Work item
A single stretch of the material below is to be transcribed exactly, starting at the line with "9 | 15.07 |" and ending after the line with "Long-wave Fourier components".

━━ Data provided ━━

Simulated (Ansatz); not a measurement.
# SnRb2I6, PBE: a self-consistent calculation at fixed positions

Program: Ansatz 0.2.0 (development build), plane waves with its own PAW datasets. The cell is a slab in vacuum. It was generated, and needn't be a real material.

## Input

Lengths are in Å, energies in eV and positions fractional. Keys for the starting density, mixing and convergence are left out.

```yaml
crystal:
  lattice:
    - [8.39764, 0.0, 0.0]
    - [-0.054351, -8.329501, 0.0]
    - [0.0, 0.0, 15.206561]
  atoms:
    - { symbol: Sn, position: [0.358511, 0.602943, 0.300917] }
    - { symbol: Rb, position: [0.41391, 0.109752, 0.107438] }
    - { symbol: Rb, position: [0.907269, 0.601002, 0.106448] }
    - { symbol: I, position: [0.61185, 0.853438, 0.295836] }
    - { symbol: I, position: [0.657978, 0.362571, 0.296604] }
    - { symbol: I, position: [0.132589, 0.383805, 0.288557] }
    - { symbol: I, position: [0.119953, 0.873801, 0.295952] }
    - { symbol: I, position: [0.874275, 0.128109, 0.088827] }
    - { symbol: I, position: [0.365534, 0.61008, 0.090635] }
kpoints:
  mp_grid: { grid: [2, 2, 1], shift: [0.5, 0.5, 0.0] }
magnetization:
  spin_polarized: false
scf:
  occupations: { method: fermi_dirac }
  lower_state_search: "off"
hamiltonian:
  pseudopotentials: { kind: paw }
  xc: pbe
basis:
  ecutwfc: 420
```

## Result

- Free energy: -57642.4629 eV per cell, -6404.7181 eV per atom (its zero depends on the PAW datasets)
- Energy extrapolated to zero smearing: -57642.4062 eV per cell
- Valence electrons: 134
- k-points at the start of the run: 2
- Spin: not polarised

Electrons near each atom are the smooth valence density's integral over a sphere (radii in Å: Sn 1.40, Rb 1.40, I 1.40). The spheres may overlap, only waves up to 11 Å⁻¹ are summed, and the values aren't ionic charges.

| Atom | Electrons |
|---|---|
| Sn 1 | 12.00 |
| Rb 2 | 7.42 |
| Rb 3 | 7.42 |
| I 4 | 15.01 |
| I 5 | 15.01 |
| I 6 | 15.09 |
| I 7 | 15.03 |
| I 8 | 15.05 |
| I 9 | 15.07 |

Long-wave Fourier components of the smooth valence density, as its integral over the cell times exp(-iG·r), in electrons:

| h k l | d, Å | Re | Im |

━━━

Exercise solution
| I 9 | 15.07 |

Long-wave Fourier components of the smooth valence density, as its integral over the cell times exp(-iG·r), in electrons:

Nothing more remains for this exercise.